**Action item:** Could you please retype all of the data below exactly?

========

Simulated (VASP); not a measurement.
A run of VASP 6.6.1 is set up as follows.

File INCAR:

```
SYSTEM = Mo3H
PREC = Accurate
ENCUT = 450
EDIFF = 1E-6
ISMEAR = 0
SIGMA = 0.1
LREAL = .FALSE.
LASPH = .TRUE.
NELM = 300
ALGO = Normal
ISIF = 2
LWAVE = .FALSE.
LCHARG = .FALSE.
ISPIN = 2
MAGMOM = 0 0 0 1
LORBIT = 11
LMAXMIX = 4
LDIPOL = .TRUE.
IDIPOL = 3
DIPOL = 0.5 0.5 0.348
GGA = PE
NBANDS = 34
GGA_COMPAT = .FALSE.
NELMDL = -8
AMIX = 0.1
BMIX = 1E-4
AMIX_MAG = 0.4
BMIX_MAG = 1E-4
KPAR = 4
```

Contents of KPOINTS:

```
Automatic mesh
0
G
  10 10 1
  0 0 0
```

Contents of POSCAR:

========

**Exercise solution:**
Simulated (VASP); not a measurement.
A run of VASP 6.6.1 is set up as follows.

File INCAR:

```
SYSTEM = Mo3H
PREC = Accurate
ENCUT = 450
EDIFF = 1E-6
ISMEAR = 0
SIGMA = 0.1
LREAL = .FALSE.
LASPH = .TRUE.
NELM = 300
ALGO = Normal
ISIF = 2
LWAVE = .FALSE.
LCHARG = .FALSE.
ISPIN = 2
MAGMOM = 0 0 0 1
LORBIT = 11
LMAXMIX = 4
LDIPOL = .TRUE.
IDIPOL = 3
DIPOL = 0.5 0.5 0.348
GGA = PE
NBANDS = 34
GGA_COMPAT = .FALSE.
NELMDL = -8
AMIX = 0.1
BMIX = 1E-4
AMIX_MAG = 0.4
BMIX_MAG = 1E-4
KPAR = 4
```

Contents of KPOINTS:

```
Automatic mesh
0
G
  10 10 1
  0 0 0
```

Contents of POSCAR:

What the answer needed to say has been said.